REQUIRED ACTION — The entries below are to be duplicated exactly, with nothing left out.

►

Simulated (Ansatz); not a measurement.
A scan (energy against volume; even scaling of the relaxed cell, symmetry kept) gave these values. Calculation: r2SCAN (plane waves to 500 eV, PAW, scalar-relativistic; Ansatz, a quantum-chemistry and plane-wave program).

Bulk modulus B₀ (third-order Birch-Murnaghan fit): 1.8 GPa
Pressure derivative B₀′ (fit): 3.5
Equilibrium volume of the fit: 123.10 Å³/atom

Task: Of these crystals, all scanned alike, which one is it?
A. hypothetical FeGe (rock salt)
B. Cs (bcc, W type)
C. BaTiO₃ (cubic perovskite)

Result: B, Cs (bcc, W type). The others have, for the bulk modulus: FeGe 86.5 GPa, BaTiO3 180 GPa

◄

ANSWER SPACE —
Simulated (Ansatz); not a measurement.
A scan (energy against volume; even scaling of the relaxed cell, symmetry kept) gave these values. Calculation: r2SCAN (plane waves to 500 eV, PAW, scalar-relativistic; Ansatz, a quantum-chemistry and plane-wave program).

Bulk modulus B₀ (third-order Birch-Murnaghan fit): 1.8 GPa
Pressure derivative B₀′ (fit): 3.5
Equilibrium volume of the fit: 123.10 Å³/atom

Task: Of these crystals, all scanned alike, which one is it?
A. hypothetical FeGe (rock salt)
B. Cs (bcc, W type)
C. BaTiO₃ (cubic perovskite)

Result: B, Cs (bcc, W type). The others have, for the bulk modulus: FeGe 86.5 GPa, BaTiO3 180 GPa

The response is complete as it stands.